Assignment: Starting with the first line below, reproduce each line exactly until you have included the one bearing "Ansatz 0.2.0; plane-wave".

Information shown:
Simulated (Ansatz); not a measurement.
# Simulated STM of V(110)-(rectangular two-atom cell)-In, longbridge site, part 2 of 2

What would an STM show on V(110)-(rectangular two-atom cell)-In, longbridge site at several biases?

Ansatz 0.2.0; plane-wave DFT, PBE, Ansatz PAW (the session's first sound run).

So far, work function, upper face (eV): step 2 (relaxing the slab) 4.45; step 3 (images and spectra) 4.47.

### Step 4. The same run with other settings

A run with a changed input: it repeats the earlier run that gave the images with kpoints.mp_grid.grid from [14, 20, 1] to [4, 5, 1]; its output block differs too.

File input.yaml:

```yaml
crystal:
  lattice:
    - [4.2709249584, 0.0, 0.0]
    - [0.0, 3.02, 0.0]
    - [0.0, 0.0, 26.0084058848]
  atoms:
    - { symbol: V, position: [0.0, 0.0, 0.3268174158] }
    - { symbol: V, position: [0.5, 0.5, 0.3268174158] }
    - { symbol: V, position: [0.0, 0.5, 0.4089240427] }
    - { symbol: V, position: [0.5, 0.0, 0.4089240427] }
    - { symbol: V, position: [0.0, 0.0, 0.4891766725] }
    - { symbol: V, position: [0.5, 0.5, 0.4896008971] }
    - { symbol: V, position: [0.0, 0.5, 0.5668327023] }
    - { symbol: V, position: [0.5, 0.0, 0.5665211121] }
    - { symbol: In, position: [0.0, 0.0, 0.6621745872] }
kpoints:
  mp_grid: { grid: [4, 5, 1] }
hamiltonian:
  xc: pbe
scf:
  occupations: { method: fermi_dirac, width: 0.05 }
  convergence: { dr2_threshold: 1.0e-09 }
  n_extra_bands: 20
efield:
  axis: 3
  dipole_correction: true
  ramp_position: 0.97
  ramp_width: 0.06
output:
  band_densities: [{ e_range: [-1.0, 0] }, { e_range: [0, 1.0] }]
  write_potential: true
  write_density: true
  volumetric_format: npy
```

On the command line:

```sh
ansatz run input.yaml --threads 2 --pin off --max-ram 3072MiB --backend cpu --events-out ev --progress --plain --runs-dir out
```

Exercise output:
Simulated (Ansatz); not a measurement.
# Simulated STM of V(110)-(rectangular two-atom cell)-In, longbridge site, part 2 of 2

What would an STM show on V(110)-(rectangular two-atom cell)-In, longbridge site at several biases?

Ansatz 0.2.0; plane-wave DFT, PBE, Ansatz PAW (the session's first sound run).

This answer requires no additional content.